PROVIDED MATERIAL:
──────────────────────────────
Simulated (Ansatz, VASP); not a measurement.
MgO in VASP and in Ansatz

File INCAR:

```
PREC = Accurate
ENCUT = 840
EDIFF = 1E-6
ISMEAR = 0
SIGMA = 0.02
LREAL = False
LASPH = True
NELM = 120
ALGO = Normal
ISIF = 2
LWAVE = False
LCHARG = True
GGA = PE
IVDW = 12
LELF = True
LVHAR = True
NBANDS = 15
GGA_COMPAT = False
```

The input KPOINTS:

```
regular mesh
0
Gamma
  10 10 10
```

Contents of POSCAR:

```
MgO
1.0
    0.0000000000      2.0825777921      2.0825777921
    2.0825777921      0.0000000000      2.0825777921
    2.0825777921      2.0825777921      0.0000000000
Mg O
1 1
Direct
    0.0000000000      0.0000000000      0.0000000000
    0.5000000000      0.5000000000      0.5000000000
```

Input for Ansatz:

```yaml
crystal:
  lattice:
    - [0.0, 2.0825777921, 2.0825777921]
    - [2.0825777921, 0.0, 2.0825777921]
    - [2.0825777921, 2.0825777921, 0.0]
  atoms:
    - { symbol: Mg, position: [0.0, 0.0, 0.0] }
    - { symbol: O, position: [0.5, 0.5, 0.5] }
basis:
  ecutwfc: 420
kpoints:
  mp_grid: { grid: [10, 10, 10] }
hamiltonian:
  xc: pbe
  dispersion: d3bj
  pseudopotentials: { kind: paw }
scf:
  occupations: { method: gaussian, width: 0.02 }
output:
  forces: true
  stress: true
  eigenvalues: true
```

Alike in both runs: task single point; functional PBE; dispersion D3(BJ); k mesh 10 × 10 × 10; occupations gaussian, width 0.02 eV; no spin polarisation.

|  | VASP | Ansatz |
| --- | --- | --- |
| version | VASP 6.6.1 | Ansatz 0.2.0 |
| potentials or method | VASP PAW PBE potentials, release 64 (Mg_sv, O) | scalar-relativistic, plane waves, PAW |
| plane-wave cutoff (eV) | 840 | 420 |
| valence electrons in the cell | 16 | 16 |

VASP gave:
──────────────────────────────

Look through the entries above and quote exactly the lines from the line with "VASP | Ansatz |" to the line with "cell | 16 | 16 |", counting both of those lines.

TASK ANSWER:
|  | VASP | Ansatz |
| --- | --- | --- |
| version | VASP 6.6.1 | Ansatz 0.2.0 |
| potentials or method | VASP PAW PBE potentials, release 64 (Mg_sv, O) | scalar-relativistic, plane waves, PAW |
| plane-wave cutoff (eV) | 840 | 420 |
| valence electrons in the cell | 16 | 16 |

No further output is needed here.